**Work instruction:**
Starting with the first line and ending with the last, transcribe the data exactly.

**Data to examine:**
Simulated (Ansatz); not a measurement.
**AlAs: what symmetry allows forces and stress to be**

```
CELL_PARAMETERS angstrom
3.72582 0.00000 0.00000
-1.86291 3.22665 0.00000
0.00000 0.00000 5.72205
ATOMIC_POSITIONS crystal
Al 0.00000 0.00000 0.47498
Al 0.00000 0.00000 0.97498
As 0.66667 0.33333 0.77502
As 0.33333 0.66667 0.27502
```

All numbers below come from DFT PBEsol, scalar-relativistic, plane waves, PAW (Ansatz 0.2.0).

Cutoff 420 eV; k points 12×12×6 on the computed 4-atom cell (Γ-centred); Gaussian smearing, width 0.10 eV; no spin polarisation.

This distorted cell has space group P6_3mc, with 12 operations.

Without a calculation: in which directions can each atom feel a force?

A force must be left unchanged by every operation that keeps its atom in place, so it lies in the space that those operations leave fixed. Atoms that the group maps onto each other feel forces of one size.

**Task response:**
Simulated (Ansatz); not a measurement.
**AlAs: what symmetry allows forces and stress to be**

```
CELL_PARAMETERS angstrom
3.72582 0.00000 0.00000
-1.86291 3.22665 0.00000
0.00000 0.00000 5.72205
ATOMIC_POSITIONS crystal
Al 0.00000 0.00000 0.47498
Al 0.00000 0.00000 0.97498
As 0.66667 0.33333 0.77502
As 0.33333 0.66667 0.27502
```

All numbers below come from DFT PBEsol, scalar-relativistic, plane waves, PAW (Ansatz 0.2.0).

Cutoff 420 eV; k points 12×12×6 on the computed 4-atom cell (Γ-centred); Gaussian smearing, width 0.10 eV; no spin polarisation.

This distorted cell has space group P6_3mc, with 12 operations.

Without a calculation: in which directions can each atom feel a force?

A force must be left unchanged by every operation that keeps its atom in place, so it lies in the space that those operations leave fixed. Atoms that the group maps onto each other feel forces of one size.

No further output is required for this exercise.